Source data:
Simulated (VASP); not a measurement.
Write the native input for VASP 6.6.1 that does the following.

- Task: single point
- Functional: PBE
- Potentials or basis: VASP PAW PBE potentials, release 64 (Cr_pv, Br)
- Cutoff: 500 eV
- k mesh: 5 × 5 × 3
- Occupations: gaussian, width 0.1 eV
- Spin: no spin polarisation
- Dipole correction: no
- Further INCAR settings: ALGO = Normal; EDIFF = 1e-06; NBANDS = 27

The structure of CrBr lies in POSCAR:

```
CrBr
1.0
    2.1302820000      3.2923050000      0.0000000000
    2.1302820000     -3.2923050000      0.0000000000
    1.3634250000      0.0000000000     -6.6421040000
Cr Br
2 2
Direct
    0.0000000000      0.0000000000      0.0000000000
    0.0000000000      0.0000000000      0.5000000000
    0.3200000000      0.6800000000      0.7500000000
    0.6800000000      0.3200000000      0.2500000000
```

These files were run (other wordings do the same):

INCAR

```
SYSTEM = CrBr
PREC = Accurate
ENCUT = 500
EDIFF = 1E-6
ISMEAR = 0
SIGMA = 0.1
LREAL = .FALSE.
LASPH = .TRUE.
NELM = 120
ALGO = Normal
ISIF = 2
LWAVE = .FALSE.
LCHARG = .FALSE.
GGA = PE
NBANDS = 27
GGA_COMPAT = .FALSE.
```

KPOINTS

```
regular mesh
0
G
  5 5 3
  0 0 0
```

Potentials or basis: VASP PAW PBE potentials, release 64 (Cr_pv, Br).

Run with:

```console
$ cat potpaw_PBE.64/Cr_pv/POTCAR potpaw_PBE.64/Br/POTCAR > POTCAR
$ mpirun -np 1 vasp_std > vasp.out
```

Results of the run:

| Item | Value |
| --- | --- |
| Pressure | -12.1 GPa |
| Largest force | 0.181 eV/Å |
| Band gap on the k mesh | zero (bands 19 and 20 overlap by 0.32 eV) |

Assigned task: Above are the entries. Quote exactly the lines from the one bearing "Item | Value |" through the one bearing "0.181 eV/Å |".

Worked solution:
| Item | Value |
| --- | --- |
| Pressure | -12.1 GPa |
| Largest force | 0.181 eV/Å |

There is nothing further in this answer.